(Beginning of STUDY MATERIAL)

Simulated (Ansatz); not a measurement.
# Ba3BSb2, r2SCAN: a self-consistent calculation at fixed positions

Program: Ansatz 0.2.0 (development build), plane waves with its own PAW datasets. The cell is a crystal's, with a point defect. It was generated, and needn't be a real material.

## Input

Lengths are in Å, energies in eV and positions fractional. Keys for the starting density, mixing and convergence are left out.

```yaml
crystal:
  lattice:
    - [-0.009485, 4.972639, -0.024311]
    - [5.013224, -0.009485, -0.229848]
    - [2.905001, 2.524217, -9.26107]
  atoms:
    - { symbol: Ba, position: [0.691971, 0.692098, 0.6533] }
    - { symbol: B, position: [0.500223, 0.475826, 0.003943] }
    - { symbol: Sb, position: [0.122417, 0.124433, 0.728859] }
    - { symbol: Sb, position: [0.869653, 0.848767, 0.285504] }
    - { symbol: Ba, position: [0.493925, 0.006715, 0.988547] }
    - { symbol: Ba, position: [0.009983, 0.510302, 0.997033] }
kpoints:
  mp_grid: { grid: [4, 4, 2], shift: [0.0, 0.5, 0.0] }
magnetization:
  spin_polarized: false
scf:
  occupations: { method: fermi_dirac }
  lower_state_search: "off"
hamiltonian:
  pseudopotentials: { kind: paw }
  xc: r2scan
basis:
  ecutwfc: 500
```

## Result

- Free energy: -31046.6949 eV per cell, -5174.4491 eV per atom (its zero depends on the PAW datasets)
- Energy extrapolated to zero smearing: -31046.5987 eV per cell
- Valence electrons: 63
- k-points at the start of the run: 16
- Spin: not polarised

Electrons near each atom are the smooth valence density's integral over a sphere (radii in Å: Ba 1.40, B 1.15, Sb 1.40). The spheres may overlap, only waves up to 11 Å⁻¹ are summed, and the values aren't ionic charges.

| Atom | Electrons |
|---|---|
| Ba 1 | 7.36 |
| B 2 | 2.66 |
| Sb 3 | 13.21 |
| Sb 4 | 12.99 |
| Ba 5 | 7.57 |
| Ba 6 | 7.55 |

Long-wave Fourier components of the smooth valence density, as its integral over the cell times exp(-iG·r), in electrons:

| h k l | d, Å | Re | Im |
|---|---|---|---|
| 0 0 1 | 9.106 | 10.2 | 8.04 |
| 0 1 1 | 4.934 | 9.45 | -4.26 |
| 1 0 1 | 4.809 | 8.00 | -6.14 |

(End of STUDY MATERIAL)

Reprint exactly the lines above that start at the one with "- Free energy: -31046.6949" and end at the one with "9.45 | -4.26 |", keeping both and adding none.

- Free energy: -31046.6949 eV per cell, -5174.4491 eV per atom (its zero depends on the PAW datasets)
- Energy extrapolated to zero smearing: -31046.5987 eV per cell
- Valence electrons: 63
- k-points at the start of the run: 16
- Spin: not polarised

Electrons near each atom are the smooth valence density's integral over a sphere (radii in Å: Ba 1.40, B 1.15, Sb 1.40). The spheres may overlap, only waves up to 11 Å⁻¹ are summed, and the values aren't ionic charges.

| Atom | Electrons |
|---|---|
| Ba 1 | 7.36 |
| B 2 | 2.66 |
| Sb 3 | 13.21 |
| Sb 4 | 12.99 |
| Ba 5 | 7.57 |
| Ba 6 | 7.55 |

Long-wave Fourier components of the smooth valence density, as its integral over the cell times exp(-iG·r), in electrons:

| h k l | d, Å | Re | Im |
|---|---|---|---|
| 0 0 1 | 9.106 | 10.2 | 8.04 |
| 0 1 1 | 4.934 | 9.45 | -4.26 |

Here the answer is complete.